Activity:
Each entry listed below should be reproduced word for word.

......
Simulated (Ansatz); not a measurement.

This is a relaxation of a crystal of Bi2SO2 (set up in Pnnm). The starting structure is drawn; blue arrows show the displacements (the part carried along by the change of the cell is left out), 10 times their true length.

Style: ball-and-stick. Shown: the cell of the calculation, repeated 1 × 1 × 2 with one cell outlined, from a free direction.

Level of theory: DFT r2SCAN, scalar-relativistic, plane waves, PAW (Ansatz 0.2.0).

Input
......

Task result:
Simulated (Ansatz); not a measurement.

This is a relaxation of a crystal of Bi2SO2 (set up in Pnnm). The starting structure is drawn; blue arrows show the displacements (the part carried along by the change of the cell is left out), 10 times their true length.

Style: ball-and-stick. Shown: the cell of the calculation, repeated 1 × 1 × 2 with one cell outlined, from a free direction.

Level of theory: DFT r2SCAN, scalar-relativistic, plane waves, PAW (Ansatz 0.2.0).

Input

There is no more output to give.